─── RECORD EXTRACTS
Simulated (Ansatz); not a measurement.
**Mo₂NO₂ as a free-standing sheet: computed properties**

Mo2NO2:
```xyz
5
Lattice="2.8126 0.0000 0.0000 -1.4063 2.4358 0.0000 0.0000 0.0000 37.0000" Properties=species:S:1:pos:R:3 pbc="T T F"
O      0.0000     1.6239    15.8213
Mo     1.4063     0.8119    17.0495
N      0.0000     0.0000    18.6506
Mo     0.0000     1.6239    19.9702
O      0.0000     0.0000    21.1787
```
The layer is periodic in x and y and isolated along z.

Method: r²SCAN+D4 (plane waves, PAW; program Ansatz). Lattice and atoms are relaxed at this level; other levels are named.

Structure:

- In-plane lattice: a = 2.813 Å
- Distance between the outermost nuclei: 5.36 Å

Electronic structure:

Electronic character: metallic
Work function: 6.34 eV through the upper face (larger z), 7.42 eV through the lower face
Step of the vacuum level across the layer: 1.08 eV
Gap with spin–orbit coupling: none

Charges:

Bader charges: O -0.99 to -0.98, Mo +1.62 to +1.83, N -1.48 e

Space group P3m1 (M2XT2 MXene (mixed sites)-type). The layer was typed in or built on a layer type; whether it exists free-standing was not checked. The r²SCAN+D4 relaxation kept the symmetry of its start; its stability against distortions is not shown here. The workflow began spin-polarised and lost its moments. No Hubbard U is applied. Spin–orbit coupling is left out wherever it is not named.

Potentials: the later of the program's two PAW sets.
──────

- **BRIEF**
Transcribe exactly, and only, the lines from the opening line of the records through the line containing "The layer is".

- **YOUR RESPONSE**
Simulated (Ansatz); not a measurement.
**Mo₂NO₂ as a free-standing sheet: computed properties**

Mo2NO2:
```xyz
5
Lattice="2.8126 0.0000 0.0000 -1.4063 2.4358 0.0000 0.0000 0.0000 37.0000" Properties=species:S:1:pos:R:3 pbc="T T F"
O      0.0000     1.6239    15.8213
Mo     1.4063     0.8119    17.0495
N      0.0000     0.0000    18.6506
Mo     0.0000     1.6239    19.9702
O      0.0000     0.0000    21.1787
```
The layer is periodic in x and y and isolated along z.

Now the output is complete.